§ Action item
Copy word for word the lines from the start of the records through the line that contains "Report form: the", both included.

-- Opening Marker --

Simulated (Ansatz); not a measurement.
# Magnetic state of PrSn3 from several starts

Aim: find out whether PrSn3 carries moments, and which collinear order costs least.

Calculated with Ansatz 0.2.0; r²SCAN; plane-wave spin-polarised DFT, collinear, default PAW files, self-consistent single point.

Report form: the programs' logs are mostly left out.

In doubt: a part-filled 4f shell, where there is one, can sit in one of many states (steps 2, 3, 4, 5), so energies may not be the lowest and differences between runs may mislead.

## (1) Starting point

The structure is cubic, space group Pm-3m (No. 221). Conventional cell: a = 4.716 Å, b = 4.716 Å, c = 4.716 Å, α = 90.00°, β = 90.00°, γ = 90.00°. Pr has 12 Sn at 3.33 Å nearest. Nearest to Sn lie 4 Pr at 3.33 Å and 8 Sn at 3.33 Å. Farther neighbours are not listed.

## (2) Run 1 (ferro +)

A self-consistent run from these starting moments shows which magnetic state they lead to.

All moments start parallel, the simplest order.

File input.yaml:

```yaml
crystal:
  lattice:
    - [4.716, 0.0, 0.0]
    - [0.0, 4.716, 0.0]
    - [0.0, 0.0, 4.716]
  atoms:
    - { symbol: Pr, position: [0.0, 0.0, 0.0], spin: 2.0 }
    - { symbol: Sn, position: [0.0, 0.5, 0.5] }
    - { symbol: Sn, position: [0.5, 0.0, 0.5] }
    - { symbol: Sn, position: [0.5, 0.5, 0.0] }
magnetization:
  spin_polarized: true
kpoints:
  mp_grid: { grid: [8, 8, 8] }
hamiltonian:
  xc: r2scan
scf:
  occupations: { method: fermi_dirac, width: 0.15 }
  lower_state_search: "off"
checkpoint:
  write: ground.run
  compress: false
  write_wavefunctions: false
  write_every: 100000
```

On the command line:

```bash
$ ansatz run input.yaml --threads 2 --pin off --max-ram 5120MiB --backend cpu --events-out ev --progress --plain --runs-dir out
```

-- Closing Marker --

§ Exercise output
Simulated (Ansatz); not a measurement.
# Magnetic state of PrSn3 from several starts

Aim: find out whether PrSn3 carries moments, and which collinear order costs least.

Calculated with Ansatz 0.2.0; r²SCAN; plane-wave spin-polarised DFT, collinear, default PAW files, self-consistent single point.

Report form: the programs' logs are mostly left out.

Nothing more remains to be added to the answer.